◆ EXTRACTED MATERIAL ◆
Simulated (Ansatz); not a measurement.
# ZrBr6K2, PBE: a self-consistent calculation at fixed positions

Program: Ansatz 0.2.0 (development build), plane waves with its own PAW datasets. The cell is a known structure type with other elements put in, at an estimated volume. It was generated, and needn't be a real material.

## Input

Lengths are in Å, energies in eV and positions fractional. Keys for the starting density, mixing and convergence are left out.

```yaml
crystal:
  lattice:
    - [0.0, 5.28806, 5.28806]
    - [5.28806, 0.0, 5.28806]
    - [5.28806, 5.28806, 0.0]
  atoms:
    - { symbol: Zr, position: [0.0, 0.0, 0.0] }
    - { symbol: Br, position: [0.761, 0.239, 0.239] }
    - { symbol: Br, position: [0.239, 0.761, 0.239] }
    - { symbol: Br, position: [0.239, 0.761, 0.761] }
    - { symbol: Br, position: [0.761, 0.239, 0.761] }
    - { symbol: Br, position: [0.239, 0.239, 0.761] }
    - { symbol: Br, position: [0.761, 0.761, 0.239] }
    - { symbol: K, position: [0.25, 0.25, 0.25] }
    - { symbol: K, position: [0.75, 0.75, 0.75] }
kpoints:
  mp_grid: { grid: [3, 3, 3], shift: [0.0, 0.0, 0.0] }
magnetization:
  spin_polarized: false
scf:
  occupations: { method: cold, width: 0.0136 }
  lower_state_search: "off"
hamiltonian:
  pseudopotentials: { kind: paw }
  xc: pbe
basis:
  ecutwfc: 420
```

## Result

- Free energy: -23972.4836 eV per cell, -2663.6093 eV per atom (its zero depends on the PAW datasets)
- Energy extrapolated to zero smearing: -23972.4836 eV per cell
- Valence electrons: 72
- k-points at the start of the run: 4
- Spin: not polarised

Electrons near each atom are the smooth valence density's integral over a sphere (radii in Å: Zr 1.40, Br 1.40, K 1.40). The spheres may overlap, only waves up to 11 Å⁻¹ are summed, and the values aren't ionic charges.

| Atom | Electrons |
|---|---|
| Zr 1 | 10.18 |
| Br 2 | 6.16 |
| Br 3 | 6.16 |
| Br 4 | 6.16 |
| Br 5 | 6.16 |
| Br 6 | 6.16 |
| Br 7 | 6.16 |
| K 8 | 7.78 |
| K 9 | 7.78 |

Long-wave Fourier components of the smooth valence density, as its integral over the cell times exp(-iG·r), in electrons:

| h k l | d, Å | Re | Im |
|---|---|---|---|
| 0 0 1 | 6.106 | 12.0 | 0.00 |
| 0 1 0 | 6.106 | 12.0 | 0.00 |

◆ ASSIGNED TASK ◆
Starting with the first line of the entries and ending with the line that has "Br 7 | 6.16 |", copy each line exactly and add nothing.

◆ TASK RESPONSE ◆
Simulated (Ansatz); not a measurement.
# ZrBr6K2, PBE: a self-consistent calculation at fixed positions

Program: Ansatz 0.2.0 (development build), plane waves with its own PAW datasets. The cell is a known structure type with other elements put in, at an estimated volume. It was generated, and needn't be a real material.

## Input

Lengths are in Å, energies in eV and positions fractional. Keys for the starting density, mixing and convergence are left out.

```yaml
crystal:
  lattice:
    - [0.0, 5.28806, 5.28806]
    - [5.28806, 0.0, 5.28806]
    - [5.28806, 5.28806, 0.0]
  atoms:
    - { symbol: Zr, position: [0.0, 0.0, 0.0] }
    - { symbol: Br, position: [0.761, 0.239, 0.239] }
    - { symbol: Br, position: [0.239, 0.761, 0.239] }
    - { symbol: Br, position: [0.239, 0.761, 0.761] }
    - { symbol: Br, position: [0.761, 0.239, 0.761] }
    - { symbol: Br, position: [0.239, 0.239, 0.761] }
    - { symbol: Br, position: [0.761, 0.761, 0.239] }
    - { symbol: K, position: [0.25, 0.25, 0.25] }
    - { symbol: K, position: [0.75, 0.75, 0.75] }
kpoints:
  mp_grid: { grid: [3, 3, 3], shift: [0.0, 0.0, 0.0] }
magnetization:
  spin_polarized: false
scf:
  occupations: { method: cold, width: 0.0136 }
  lower_state_search: "off"
hamiltonian:
  pseudopotentials: { kind: paw }
  xc: pbe
basis:
  ecutwfc: 420
```

## Result

- Free energy: -23972.4836 eV per cell, -2663.6093 eV per atom (its zero depends on the PAW datasets)
- Energy extrapolated to zero smearing: -23972.4836 eV per cell
- Valence electrons: 72
- k-points at the start of the run: 4
- Spin: not polarised

Electrons near each atom are the smooth valence density's integral over a sphere (radii in Å: Zr 1.40, Br 1.40, K 1.40). The spheres may overlap, only waves up to 11 Å⁻¹ are summed, and the values aren't ionic charges.

| Atom | Electrons |
|---|---|
| Zr 1 | 10.18 |
| Br 2 | 6.16 |
| Br 3 | 6.16 |
| Br 4 | 6.16 |
| Br 5 | 6.16 |
| Br 6 | 6.16 |
| Br 7 | 6.16 |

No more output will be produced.